→ **ACTION ITEM**
From the first line onward, reproduce the records exactly; the final line to include is the one holding "Question: Does this input run?".

MATERIAL SUPPLIED below:
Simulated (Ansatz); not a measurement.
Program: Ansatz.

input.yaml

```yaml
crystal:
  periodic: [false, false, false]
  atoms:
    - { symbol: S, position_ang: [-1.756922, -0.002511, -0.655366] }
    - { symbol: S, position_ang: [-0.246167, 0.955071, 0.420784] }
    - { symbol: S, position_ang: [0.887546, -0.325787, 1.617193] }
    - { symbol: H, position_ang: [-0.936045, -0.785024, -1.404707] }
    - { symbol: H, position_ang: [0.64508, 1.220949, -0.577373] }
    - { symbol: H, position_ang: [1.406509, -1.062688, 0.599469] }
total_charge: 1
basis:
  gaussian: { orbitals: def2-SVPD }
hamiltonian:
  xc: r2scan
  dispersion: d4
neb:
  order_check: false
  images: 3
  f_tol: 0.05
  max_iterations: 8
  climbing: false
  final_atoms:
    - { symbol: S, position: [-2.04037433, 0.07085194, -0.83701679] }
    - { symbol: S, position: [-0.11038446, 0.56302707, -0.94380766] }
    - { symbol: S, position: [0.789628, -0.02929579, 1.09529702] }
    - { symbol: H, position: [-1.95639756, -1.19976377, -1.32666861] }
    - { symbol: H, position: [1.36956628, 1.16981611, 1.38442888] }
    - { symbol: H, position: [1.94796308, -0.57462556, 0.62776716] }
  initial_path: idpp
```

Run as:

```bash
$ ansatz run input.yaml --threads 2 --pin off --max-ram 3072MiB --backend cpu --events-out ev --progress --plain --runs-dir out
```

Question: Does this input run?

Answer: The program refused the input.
End of MATERIAL SUPPLIED.

→ **TASK OUTPUT**
Simulated (Ansatz); not a measurement.
Program: Ansatz.

input.yaml

```yaml
crystal:
  periodic: [false, false, false]
  atoms:
    - { symbol: S, position_ang: [-1.756922, -0.002511, -0.655366] }
    - { symbol: S, position_ang: [-0.246167, 0.955071, 0.420784] }
    - { symbol: S, position_ang: [0.887546, -0.325787, 1.617193] }
    - { symbol: H, position_ang: [-0.936045, -0.785024, -1.404707] }
    - { symbol: H, position_ang: [0.64508, 1.220949, -0.577373] }
    - { symbol: H, position_ang: [1.406509, -1.062688, 0.599469] }
total_charge: 1
basis:
  gaussian: { orbitals: def2-SVPD }
hamiltonian:
  xc: r2scan
  dispersion: d4
neb:
  order_check: false
  images: 3
  f_tol: 0.05
  max_iterations: 8
  climbing: false
  final_atoms:
    - { symbol: S, position: [-2.04037433, 0.07085194, -0.83701679] }
    - { symbol: S, position: [-0.11038446, 0.56302707, -0.94380766] }
    - { symbol: S, position: [0.789628, -0.02929579, 1.09529702] }
    - { symbol: H, position: [-1.95639756, -1.19976377, -1.32666861] }
    - { symbol: H, position: [1.36956628, 1.16981611, 1.38442888] }
    - { symbol: H, position: [1.94796308, -0.57462556, 0.62776716] }
  initial_path: idpp
```

Run as:

```bash
$ ansatz run input.yaml --threads 2 --pin off --max-ram 3072MiB --backend cpu --events-out ev --progress --plain --runs-dir out
```

Question: Does this input run?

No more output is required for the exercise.